## Activity
Lines below starting with the line with "C) pressure 0.7 GPa" and going on through the line with "gives 3.68 eV." must be output exactly; the rest of the records must be left out.

** Supplied records follows **
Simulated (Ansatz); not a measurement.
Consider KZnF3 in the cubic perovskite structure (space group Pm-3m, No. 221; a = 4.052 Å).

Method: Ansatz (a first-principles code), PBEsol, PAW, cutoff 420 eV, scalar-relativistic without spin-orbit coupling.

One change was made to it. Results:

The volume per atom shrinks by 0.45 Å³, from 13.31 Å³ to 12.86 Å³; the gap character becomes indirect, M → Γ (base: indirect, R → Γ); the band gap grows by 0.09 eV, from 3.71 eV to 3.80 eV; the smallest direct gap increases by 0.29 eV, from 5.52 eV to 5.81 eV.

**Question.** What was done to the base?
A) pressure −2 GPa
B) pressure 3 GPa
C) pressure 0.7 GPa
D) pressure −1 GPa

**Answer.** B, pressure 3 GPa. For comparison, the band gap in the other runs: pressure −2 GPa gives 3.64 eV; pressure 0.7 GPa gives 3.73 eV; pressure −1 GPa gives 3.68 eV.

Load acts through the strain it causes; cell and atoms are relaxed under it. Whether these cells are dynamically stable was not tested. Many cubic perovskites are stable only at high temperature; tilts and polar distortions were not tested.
** End of Supplied records **

## Response
C) pressure 0.7 GPa
D) pressure −1 GPa

**Answer.** B, pressure 3 GPa. For comparison, the band gap in the other runs: pressure −2 GPa gives 3.64 eV; pressure 0.7 GPa gives 3.73 eV; pressure −1 GPa gives 3.68 eV.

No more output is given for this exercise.